BEGIN PROVIDED INFORMATION

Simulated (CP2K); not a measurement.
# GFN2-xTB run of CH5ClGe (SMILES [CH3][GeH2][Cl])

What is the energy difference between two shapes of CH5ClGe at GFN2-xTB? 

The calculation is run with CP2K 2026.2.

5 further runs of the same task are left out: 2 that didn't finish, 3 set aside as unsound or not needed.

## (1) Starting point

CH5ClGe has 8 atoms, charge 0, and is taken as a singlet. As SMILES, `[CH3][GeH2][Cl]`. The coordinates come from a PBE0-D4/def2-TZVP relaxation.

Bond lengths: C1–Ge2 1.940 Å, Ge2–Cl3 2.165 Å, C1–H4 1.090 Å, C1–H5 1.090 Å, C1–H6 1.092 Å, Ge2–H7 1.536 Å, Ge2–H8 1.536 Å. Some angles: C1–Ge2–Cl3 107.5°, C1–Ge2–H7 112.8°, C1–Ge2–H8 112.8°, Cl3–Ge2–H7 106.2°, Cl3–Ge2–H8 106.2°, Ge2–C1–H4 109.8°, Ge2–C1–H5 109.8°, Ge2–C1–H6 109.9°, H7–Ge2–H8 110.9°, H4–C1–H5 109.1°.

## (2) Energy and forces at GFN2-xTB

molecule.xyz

END PROVIDED INFORMATION

## WORK ITEM
Please write the data above out again, exactly the same.

## TASK RESULT
Simulated (CP2K); not a measurement.
# GFN2-xTB run of CH5ClGe (SMILES [CH3][GeH2][Cl])

What is the energy difference between two shapes of CH5ClGe at GFN2-xTB? 

The calculation is run with CP2K 2026.2.

5 further runs of the same task are left out: 2 that didn't finish, 3 set aside as unsound or not needed.

## (1) Starting point

CH5ClGe has 8 atoms, charge 0, and is taken as a singlet. As SMILES, `[CH3][GeH2][Cl]`. The coordinates come from a PBE0-D4/def2-TZVP relaxation.

Bond lengths: C1–Ge2 1.940 Å, Ge2–Cl3 2.165 Å, C1–H4 1.090 Å, C1–H5 1.090 Å, C1–H6 1.092 Å, Ge2–H7 1.536 Å, Ge2–H8 1.536 Å. Some angles: C1–Ge2–Cl3 107.5°, C1–Ge2–H7 112.8°, C1–Ge2–H8 112.8°, Cl3–Ge2–H7 106.2°, Cl3–Ge2–H8 106.2°, Ge2–C1–H4 109.8°, Ge2–C1–H5 109.8°, Ge2–C1–H6 109.9°, H7–Ge2–H8 110.9°, H4–C1–H5 109.1°.

## (2) Energy and forces at GFN2-xTB

molecule.xyz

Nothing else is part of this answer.